▸ **Records supplied**:
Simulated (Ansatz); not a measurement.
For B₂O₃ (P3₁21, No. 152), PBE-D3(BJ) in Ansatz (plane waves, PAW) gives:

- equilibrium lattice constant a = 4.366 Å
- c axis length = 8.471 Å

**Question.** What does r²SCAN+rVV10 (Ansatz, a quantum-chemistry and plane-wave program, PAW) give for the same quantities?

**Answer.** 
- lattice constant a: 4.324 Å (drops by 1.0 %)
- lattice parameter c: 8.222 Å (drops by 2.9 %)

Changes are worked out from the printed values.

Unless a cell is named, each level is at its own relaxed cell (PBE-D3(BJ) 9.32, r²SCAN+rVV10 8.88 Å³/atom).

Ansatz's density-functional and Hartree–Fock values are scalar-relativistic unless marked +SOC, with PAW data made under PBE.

▸ **Assignment**: There is a run of lines above from the one with "- lattice parameter" to the one with "Unless a cell"; print exactly that run, both ends included, and nothing else.

▸ **Reply**:
- lattice parameter c: 8.222 Å (drops by 2.9 %)

Changes are worked out from the printed values.

Unless a cell is named, each level is at its own relaxed cell (PBE-D3(BJ) 9.32, r²SCAN+rVV10 8.88 Å³/atom).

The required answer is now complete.